DATA FOR REVIEW —
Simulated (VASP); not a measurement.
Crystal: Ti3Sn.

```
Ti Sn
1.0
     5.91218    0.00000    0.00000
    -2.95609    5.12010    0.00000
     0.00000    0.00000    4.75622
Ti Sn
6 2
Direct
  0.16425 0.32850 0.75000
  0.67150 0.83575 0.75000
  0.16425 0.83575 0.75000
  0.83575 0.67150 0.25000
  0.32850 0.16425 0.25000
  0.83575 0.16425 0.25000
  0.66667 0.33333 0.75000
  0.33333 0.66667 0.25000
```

ACTIVITY — Exactly as given, repeat each line above.

RESPONSE —
Simulated (VASP); not a measurement.
Crystal: Ti3Sn.

```
Ti Sn
1.0
     5.91218    0.00000    0.00000
    -2.95609    5.12010    0.00000
     0.00000    0.00000    4.75622
Ti Sn
6 2
Direct
  0.16425 0.32850 0.75000
  0.67150 0.83575 0.75000
  0.16425 0.83575 0.75000
  0.83575 0.67150 0.25000
  0.32850 0.16425 0.25000
  0.83575 0.16425 0.25000
  0.66667 0.33333 0.75000
  0.33333 0.66667 0.25000
```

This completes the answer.